• **WORK ORDER**: Up to and including the line with "Problem. What happens to the band gap?", repeat every line of the listing exactly, beginning at the first.

[SUPPLIED INFORMATION Boundary: Start]
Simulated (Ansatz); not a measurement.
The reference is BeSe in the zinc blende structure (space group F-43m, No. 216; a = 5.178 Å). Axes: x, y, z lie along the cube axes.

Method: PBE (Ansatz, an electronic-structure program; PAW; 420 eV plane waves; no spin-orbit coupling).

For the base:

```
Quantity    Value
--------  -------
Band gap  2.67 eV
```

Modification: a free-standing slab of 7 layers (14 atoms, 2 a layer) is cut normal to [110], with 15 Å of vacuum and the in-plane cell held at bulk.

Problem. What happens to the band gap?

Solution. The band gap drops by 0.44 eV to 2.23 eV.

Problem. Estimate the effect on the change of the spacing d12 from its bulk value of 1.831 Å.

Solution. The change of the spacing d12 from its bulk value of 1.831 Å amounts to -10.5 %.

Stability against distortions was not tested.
[SUPPLIED INFORMATION Boundary: End]

• **YOUR RESPONSE**:
Simulated (Ansatz); not a measurement.
The reference is BeSe in the zinc blende structure (space group F-43m, No. 216; a = 5.178 Å). Axes: x, y, z lie along the cube axes.

Method: PBE (Ansatz, an electronic-structure program; PAW; 420 eV plane waves; no spin-orbit coupling).

For the base:

```
Quantity    Value
--------  -------
Band gap  2.67 eV
```

Modification: a free-standing slab of 7 layers (14 atoms, 2 a layer) is cut normal to [110], with 15 Å of vacuum and the in-plane cell held at bulk.

Problem. What happens to the band gap?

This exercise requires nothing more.